## [Study material]
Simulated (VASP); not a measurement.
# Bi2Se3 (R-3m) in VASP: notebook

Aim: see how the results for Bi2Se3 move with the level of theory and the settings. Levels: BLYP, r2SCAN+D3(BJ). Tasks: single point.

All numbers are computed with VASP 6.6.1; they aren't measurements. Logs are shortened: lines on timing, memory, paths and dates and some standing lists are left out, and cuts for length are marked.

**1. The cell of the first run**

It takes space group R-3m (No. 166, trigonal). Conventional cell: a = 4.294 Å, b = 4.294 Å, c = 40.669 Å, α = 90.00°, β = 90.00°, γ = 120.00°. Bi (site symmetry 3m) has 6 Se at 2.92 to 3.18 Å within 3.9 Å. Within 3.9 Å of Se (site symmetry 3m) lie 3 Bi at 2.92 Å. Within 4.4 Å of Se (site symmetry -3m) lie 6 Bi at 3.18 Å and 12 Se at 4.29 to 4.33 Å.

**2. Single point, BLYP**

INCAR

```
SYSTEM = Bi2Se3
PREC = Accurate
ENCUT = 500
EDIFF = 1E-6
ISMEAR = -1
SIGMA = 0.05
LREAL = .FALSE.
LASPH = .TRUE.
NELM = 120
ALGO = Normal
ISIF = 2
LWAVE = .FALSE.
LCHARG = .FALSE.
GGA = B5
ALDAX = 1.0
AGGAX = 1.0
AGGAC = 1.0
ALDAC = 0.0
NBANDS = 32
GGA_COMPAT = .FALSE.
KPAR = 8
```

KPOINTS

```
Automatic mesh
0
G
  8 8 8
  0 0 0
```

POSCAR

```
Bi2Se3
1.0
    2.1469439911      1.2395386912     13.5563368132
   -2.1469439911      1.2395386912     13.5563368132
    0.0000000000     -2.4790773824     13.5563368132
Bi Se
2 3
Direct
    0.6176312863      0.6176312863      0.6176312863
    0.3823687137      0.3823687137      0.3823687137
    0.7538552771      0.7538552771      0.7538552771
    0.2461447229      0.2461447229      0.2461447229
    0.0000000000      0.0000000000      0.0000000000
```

## [Work order]
Repeat exactly, please, each line from the beginning of the data through the line with "Aim: see how" in it, and only those lines.

## [Solution]
Simulated (VASP); not a measurement.
# Bi2Se3 (R-3m) in VASP: notebook

Aim: see how the results for Bi2Se3 move with the level of theory and the settings. Levels: BLYP, r2SCAN+D3(BJ). Tasks: single point.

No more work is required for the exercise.